--- Extracted information Enclosed Below ---

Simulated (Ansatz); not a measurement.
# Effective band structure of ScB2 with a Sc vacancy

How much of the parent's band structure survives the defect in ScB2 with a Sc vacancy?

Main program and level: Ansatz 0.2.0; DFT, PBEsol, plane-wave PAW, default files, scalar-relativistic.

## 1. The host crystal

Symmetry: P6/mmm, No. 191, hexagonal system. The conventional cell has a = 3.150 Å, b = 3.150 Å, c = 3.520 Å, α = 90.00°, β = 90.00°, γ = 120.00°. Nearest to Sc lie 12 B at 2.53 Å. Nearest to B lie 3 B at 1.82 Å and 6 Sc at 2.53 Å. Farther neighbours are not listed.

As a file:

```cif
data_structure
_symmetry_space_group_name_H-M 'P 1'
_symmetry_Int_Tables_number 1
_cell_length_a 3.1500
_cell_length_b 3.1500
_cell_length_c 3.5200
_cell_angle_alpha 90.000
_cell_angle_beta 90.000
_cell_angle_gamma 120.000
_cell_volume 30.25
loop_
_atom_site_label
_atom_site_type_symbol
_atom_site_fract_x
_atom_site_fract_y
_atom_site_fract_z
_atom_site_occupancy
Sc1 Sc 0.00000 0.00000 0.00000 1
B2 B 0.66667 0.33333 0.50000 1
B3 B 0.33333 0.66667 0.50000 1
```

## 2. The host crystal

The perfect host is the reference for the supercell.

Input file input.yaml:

--- End of Enclosed Extracted information ---

> [Work item] Could you reproduce, exactly, every line above from the line with "# Effective band" to the line with "The perfect host", and no other line? Both ends count.

> [Answer space]
# Effective band structure of ScB2 with a Sc vacancy

How much of the parent's band structure survives the defect in ScB2 with a Sc vacancy?

Main program and level: Ansatz 0.2.0; DFT, PBEsol, plane-wave PAW, default files, scalar-relativistic.

## 1. The host crystal

Symmetry: P6/mmm, No. 191, hexagonal system. The conventional cell has a = 3.150 Å, b = 3.150 Å, c = 3.520 Å, α = 90.00°, β = 90.00°, γ = 120.00°. Nearest to Sc lie 12 B at 2.53 Å. Nearest to B lie 3 B at 1.82 Å and 6 Sc at 2.53 Å. Farther neighbours are not listed.

As a file:

```cif
data_structure
_symmetry_space_group_name_H-M 'P 1'
_symmetry_Int_Tables_number 1
_cell_length_a 3.1500
_cell_length_b 3.1500
_cell_length_c 3.5200
_cell_angle_alpha 90.000
_cell_angle_beta 90.000
_cell_angle_gamma 120.000
_cell_volume 30.25
loop_
_atom_site_label
_atom_site_type_symbol
_atom_site_fract_x
_atom_site_fract_y
_atom_site_fract_z
_atom_site_occupancy
Sc1 Sc 0.00000 0.00000 0.00000 1
B2 B 0.66667 0.33333 0.50000 1
B3 B 0.33333 0.66667 0.50000 1
```

## 2. The host crystal

The perfect host is the reference for the supercell.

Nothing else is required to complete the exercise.